********
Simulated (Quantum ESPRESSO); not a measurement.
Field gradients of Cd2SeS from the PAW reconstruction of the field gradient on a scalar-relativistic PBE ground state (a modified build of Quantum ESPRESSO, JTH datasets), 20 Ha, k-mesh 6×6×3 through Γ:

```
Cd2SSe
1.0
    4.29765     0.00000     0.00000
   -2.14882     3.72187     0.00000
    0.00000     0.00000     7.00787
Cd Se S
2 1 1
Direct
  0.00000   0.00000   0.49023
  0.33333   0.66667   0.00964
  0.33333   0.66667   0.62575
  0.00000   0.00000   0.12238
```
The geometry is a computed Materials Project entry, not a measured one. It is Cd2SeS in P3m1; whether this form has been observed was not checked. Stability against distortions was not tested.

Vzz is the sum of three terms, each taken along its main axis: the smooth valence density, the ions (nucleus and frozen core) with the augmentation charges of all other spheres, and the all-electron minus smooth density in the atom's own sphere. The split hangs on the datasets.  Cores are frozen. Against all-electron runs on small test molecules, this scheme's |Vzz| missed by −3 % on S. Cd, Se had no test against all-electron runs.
********

Retype the records above exactly, from their first line through the line that contains "The geometry is", and stop there.

Simulated (Quantum ESPRESSO); not a measurement.
Field gradients of Cd2SeS from the PAW reconstruction of the field gradient on a scalar-relativistic PBE ground state (a modified build of Quantum ESPRESSO, JTH datasets), 20 Ha, k-mesh 6×6×3 through Γ:

```
Cd2SSe
1.0
    4.29765     0.00000     0.00000
   -2.14882     3.72187     0.00000
    0.00000     0.00000     7.00787
Cd Se S
2 1 1
Direct
  0.00000   0.00000   0.49023
  0.33333   0.66667   0.00964
  0.33333   0.66667   0.62575
  0.00000   0.00000   0.12238
```
The geometry is a computed Materials Project entry, not a measured one. It is Cd2SeS in P3m1; whether this form has been observed was not checked. Stability against distortions was not tested.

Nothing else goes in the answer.